**Required action**
Return all of the records below verbatim.

**Data to examine**
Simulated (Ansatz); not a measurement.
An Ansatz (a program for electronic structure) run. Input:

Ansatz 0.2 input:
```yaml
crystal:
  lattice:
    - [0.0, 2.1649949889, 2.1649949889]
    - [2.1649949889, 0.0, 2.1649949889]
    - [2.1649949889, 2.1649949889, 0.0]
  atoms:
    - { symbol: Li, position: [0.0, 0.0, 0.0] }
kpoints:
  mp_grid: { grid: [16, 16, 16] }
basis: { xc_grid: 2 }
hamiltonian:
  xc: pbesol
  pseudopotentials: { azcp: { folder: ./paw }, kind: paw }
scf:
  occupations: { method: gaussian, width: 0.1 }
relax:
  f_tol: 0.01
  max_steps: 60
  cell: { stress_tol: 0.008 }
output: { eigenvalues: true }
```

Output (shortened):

**Exercise response**
Simulated (Ansatz); not a measurement.
An Ansatz (a program for electronic structure) run. Input:

Ansatz 0.2 input:
```yaml
crystal:
  lattice:
    - [0.0, 2.1649949889, 2.1649949889]
    - [2.1649949889, 0.0, 2.1649949889]
    - [2.1649949889, 2.1649949889, 0.0]
  atoms:
    - { symbol: Li, position: [0.0, 0.0, 0.0] }
kpoints:
  mp_grid: { grid: [16, 16, 16] }
basis: { xc_grid: 2 }
hamiltonian:
  xc: pbesol
  pseudopotentials: { azcp: { folder: ./paw }, kind: paw }
scf:
  occupations: { method: gaussian, width: 0.1 }
relax:
  f_tol: 0.01
  max_steps: 60
  cell: { stress_tol: 0.008 }
output: { eigenvalues: true }
```

Output (shortened):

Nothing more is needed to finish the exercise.